### Work item
Every record here must be set down once more, precisely as it reads.

Entries provided Start Marker

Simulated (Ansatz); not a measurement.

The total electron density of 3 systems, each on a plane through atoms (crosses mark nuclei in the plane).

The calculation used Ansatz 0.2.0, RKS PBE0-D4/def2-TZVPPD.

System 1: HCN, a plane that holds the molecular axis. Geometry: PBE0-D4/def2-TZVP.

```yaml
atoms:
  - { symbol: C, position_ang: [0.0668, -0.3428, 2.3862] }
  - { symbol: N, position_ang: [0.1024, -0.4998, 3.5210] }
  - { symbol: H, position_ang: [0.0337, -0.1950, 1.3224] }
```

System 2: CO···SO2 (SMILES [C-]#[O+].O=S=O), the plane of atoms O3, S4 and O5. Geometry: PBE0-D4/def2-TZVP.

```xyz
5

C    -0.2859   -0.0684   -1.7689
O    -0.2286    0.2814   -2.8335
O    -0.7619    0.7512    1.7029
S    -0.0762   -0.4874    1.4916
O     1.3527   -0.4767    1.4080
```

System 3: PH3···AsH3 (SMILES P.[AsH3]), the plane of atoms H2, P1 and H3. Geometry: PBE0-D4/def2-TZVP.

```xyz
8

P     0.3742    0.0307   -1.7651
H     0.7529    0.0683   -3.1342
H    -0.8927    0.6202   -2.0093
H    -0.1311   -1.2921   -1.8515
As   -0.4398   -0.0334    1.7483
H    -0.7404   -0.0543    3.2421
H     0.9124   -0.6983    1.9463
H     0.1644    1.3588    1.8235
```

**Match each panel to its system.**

Entries provided End Marker

### Task solution
Simulated (Ansatz); not a measurement.

The total electron density of 3 systems, each on a plane through atoms (crosses mark nuclei in the plane).

The calculation used Ansatz 0.2.0, RKS PBE0-D4/def2-TZVPPD.

System 1: HCN, a plane that holds the molecular axis. Geometry: PBE0-D4/def2-TZVP.

```yaml
atoms:
  - { symbol: C, position_ang: [0.0668, -0.3428, 2.3862] }
  - { symbol: N, position_ang: [0.1024, -0.4998, 3.5210] }
  - { symbol: H, position_ang: [0.0337, -0.1950, 1.3224] }
```

System 2: CO···SO2 (SMILES [C-]#[O+].O=S=O), the plane of atoms O3, S4 and O5. Geometry: PBE0-D4/def2-TZVP.

```xyz
5

C    -0.2859   -0.0684   -1.7689
O    -0.2286    0.2814   -2.8335
O    -0.7619    0.7512    1.7029
S    -0.0762   -0.4874    1.4916
O     1.3527   -0.4767    1.4080
```

System 3: PH3···AsH3 (SMILES P.[AsH3]), the plane of atoms H2, P1 and H3. Geometry: PBE0-D4/def2-TZVP.

```xyz
8

P     0.3742    0.0307   -1.7651
H     0.7529    0.0683   -3.1342
H    -0.8927    0.6202   -2.0093
H    -0.1311   -1.2921   -1.8515
As   -0.4398   -0.0334    1.7483
H    -0.7404   -0.0543    3.2421
H     0.9124   -0.6983    1.9463
H     0.1644    1.3588    1.8235
```

**Match each panel to its system.**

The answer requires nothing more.